>>>>
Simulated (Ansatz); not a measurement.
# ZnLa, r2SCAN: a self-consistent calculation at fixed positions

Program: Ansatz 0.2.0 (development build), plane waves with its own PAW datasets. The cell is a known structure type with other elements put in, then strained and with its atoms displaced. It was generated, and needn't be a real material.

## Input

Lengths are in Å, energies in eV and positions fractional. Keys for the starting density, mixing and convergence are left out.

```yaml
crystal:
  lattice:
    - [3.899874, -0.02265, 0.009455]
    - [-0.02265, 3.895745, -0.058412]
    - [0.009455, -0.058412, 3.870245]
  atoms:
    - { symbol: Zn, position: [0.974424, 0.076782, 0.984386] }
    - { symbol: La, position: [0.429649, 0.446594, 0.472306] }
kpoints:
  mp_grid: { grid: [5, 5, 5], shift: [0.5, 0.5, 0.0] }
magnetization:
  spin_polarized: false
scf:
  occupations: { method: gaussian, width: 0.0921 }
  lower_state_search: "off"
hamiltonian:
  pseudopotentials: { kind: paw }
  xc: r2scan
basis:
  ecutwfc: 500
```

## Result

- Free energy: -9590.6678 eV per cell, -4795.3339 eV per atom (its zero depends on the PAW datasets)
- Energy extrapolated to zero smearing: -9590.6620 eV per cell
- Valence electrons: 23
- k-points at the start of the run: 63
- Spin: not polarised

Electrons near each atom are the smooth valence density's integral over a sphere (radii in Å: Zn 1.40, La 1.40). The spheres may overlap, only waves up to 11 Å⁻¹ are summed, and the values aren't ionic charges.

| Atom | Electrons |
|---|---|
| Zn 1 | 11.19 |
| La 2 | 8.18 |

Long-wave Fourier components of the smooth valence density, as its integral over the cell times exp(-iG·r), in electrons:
<<<<

Required action: The whole of the material above is to be restated exactly.

Answer section:
Simulated (Ansatz); not a measurement.
# ZnLa, r2SCAN: a self-consistent calculation at fixed positions

Program: Ansatz 0.2.0 (development build), plane waves with its own PAW datasets. The cell is a known structure type with other elements put in, then strained and with its atoms displaced. It was generated, and needn't be a real material.

## Input

Lengths are in Å, energies in eV and positions fractional. Keys for the starting density, mixing and convergence are left out.

```yaml
crystal:
  lattice:
    - [3.899874, -0.02265, 0.009455]
    - [-0.02265, 3.895745, -0.058412]
    - [0.009455, -0.058412, 3.870245]
  atoms:
    - { symbol: Zn, position: [0.974424, 0.076782, 0.984386] }
    - { symbol: La, position: [0.429649, 0.446594, 0.472306] }
kpoints:
  mp_grid: { grid: [5, 5, 5], shift: [0.5, 0.5, 0.0] }
magnetization:
  spin_polarized: false
scf:
  occupations: { method: gaussian, width: 0.0921 }
  lower_state_search: "off"
hamiltonian:
  pseudopotentials: { kind: paw }
  xc: r2scan
basis:
  ecutwfc: 500
```

## Result

- Free energy: -9590.6678 eV per cell, -4795.3339 eV per atom (its zero depends on the PAW datasets)
- Energy extrapolated to zero smearing: -9590.6620 eV per cell
- Valence electrons: 23
- k-points at the start of the run: 63
- Spin: not polarised

Electrons near each atom are the smooth valence density's integral over a sphere (radii in Å: Zn 1.40, La 1.40). The spheres may overlap, only waves up to 11 Å⁻¹ are summed, and the values aren't ionic charges.

| Atom | Electrons |
|---|---|
| Zn 1 | 11.19 |
| La 2 | 8.18 |

Long-wave Fourier components of the smooth valence density, as its integral over the cell times exp(-iG·r), in electrons:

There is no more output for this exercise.